Retype exactly the lines below, beginning with the first and ending with the line where "## Step 1: Starting point" appears.

- Opening Delimiter -
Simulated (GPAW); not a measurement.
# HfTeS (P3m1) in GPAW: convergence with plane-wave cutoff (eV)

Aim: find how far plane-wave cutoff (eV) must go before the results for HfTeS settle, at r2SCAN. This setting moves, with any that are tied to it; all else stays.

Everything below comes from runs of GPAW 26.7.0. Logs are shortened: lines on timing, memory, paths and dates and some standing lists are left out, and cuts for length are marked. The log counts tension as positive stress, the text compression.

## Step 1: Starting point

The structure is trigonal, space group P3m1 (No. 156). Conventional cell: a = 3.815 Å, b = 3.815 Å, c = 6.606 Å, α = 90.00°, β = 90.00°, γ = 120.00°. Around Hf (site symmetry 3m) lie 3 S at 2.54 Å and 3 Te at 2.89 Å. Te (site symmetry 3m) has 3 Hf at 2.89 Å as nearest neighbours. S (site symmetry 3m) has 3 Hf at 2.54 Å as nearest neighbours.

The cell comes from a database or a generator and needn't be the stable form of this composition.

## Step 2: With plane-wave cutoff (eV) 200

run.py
- Closing Delimiter -

=== EXERCISE RESULT ===
Simulated (GPAW); not a measurement.
# HfTeS (P3m1) in GPAW: convergence with plane-wave cutoff (eV)

Aim: find how far plane-wave cutoff (eV) must go before the results for HfTeS settle, at r2SCAN. This setting moves, with any that are tied to it; all else stays.

Everything below comes from runs of GPAW 26.7.0. Logs are shortened: lines on timing, memory, paths and dates and some standing lists are left out, and cuts for length are marked. The log counts tension as positive stress, the text compression.

## Step 1: Starting point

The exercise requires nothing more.